Below are the records. Transcribe them exactly.

─── DATA SUPPLIED

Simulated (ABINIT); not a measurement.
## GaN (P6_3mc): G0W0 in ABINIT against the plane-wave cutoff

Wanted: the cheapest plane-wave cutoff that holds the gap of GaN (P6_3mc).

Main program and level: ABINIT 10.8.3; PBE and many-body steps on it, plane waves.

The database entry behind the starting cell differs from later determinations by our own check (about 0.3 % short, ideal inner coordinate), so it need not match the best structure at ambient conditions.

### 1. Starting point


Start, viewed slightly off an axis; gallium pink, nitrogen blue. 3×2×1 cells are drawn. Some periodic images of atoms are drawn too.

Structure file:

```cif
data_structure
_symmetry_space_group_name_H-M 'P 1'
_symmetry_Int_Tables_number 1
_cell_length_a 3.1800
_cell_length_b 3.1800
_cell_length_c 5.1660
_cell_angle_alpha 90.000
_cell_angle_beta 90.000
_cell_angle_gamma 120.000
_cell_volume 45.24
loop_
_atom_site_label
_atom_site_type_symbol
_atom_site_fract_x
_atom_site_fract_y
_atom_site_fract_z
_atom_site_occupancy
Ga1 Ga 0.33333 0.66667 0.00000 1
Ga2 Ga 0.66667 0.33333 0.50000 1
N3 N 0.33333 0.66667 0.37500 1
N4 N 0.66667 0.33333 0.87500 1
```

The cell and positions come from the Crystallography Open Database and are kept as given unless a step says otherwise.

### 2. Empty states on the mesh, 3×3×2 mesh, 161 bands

──────

RESPONSE AREA
Simulated (ABINIT); not a measurement.
## GaN (P6_3mc): G0W0 in ABINIT against the plane-wave cutoff

Wanted: the cheapest plane-wave cutoff that holds the gap of GaN (P6_3mc).

Main program and level: ABINIT 10.8.3; PBE and many-body steps on it, plane waves.

The database entry behind the starting cell differs from later determinations by our own check (about 0.3 % short, ideal inner coordinate), so it need not match the best structure at ambient conditions.

### 1. Starting point


Start, viewed slightly off an axis; gallium pink, nitrogen blue. 3×2×1 cells are drawn. Some periodic images of atoms are drawn too.

Structure file:

```cif
data_structure
_symmetry_space_group_name_H-M 'P 1'
_symmetry_Int_Tables_number 1
_cell_length_a 3.1800
_cell_length_b 3.1800
_cell_length_c 5.1660
_cell_angle_alpha 90.000
_cell_angle_beta 90.000
_cell_angle_gamma 120.000
_cell_volume 45.24
loop_
_atom_site_label
_atom_site_type_symbol
_atom_site_fract_x
_atom_site_fract_y
_atom_site_fract_z
_atom_site_occupancy
Ga1 Ga 0.33333 0.66667 0.00000 1
Ga2 Ga 0.66667 0.33333 0.50000 1
N3 N 0.33333 0.66667 0.37500 1
N4 N 0.66667 0.33333 0.87500 1
```

The cell and positions come from the Crystallography Open Database and are kept as given unless a step says otherwise.

### 2. Empty states on the mesh, 3×3×2 mesh, 161 bands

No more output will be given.